REQUIREMENT: The lines from the start of the data up to and including the one with "Pressure: -4.1 GPa" should be returned exactly, and nothing else.

PROVIDED DATA:
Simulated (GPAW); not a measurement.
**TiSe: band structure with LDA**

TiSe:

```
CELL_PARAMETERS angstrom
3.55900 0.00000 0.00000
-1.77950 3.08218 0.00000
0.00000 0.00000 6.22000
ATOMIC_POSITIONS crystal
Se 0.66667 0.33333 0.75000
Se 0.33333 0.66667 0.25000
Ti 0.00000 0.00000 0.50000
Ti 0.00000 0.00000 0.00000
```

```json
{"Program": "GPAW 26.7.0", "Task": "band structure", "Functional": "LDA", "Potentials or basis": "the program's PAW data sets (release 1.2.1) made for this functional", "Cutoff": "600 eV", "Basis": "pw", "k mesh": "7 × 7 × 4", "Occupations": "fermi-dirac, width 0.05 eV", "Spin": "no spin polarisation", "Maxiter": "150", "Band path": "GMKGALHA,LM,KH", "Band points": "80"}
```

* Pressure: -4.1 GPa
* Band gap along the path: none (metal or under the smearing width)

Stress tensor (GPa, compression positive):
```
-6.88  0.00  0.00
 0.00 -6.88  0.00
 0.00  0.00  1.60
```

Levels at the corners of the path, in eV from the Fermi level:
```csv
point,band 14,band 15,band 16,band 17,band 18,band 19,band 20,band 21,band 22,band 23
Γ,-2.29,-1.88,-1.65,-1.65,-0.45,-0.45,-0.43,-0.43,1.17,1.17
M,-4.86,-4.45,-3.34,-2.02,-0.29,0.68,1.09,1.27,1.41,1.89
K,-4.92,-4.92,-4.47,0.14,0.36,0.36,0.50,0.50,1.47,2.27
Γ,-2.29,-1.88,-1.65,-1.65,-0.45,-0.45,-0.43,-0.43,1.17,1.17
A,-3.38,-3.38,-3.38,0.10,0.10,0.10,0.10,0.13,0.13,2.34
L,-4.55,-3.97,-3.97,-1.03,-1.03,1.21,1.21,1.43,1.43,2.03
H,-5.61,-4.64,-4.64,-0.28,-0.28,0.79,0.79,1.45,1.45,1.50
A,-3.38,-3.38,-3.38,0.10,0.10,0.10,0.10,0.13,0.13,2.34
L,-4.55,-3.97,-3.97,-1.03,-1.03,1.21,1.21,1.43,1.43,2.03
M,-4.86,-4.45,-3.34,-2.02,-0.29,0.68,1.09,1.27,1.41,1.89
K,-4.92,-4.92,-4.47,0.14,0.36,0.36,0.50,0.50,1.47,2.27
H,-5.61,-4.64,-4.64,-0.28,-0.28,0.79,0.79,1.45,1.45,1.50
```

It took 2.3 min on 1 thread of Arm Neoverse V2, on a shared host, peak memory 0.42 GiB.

WRITTEN ANSWER:
Simulated (GPAW); not a measurement.
**TiSe: band structure with LDA**

TiSe:

```
CELL_PARAMETERS angstrom
3.55900 0.00000 0.00000
-1.77950 3.08218 0.00000
0.00000 0.00000 6.22000
ATOMIC_POSITIONS crystal
Se 0.66667 0.33333 0.75000
Se 0.33333 0.66667 0.25000
Ti 0.00000 0.00000 0.50000
Ti 0.00000 0.00000 0.00000
```

```json
{"Program": "GPAW 26.7.0", "Task": "band structure", "Functional": "LDA", "Potentials or basis": "the program's PAW data sets (release 1.2.1) made for this functional", "Cutoff": "600 eV", "Basis": "pw", "k mesh": "7 × 7 × 4", "Occupations": "fermi-dirac, width 0.05 eV", "Spin": "no spin polarisation", "Maxiter": "150", "Band path": "GMKGALHA,LM,KH", "Band points": "80"}
```

* Pressure: -4.1 GPa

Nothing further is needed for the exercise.